Supplied material:
◇ ◇ ◇

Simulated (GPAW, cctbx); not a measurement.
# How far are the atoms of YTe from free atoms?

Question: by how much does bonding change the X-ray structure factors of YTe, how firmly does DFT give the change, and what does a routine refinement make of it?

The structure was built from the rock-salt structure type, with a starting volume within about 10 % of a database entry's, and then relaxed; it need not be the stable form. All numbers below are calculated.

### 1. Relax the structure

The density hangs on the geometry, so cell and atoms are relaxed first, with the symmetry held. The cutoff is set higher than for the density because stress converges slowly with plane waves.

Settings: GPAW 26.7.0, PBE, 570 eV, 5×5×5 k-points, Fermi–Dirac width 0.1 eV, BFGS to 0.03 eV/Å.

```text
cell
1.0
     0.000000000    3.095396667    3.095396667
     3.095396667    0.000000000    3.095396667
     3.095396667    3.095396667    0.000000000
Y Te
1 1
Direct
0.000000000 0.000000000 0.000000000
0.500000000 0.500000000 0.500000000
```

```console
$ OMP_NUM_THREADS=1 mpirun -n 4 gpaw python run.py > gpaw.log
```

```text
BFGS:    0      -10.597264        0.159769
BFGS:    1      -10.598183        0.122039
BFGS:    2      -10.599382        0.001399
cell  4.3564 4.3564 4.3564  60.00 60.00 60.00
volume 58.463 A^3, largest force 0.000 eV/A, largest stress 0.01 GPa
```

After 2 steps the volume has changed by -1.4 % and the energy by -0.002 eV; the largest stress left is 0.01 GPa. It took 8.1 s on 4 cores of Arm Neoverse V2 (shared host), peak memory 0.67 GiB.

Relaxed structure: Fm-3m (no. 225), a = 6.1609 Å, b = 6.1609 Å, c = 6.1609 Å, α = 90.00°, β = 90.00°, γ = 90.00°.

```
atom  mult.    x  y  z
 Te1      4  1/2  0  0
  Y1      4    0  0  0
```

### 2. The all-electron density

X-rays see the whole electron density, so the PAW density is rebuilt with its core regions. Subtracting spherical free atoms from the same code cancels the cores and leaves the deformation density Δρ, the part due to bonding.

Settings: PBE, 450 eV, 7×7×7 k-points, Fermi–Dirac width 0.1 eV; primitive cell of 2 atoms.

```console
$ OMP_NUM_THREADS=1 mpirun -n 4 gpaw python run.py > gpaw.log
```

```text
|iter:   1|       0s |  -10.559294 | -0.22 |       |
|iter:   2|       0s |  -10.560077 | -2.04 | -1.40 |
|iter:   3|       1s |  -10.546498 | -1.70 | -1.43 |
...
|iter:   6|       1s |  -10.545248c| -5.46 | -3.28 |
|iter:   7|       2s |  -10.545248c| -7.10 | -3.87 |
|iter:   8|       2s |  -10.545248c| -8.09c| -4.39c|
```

◇ ◇ ◇

Brief:
Your task is to quote the lines above, beginning with the first and ending with the one that holds "Question: by how".

Written answer:
Simulated (GPAW, cctbx); not a measurement.
# How far are the atoms of YTe from free atoms?

Question: by how much does bonding change the X-ray structure factors of YTe, how firmly does DFT give the change, and what does a routine refinement make of it?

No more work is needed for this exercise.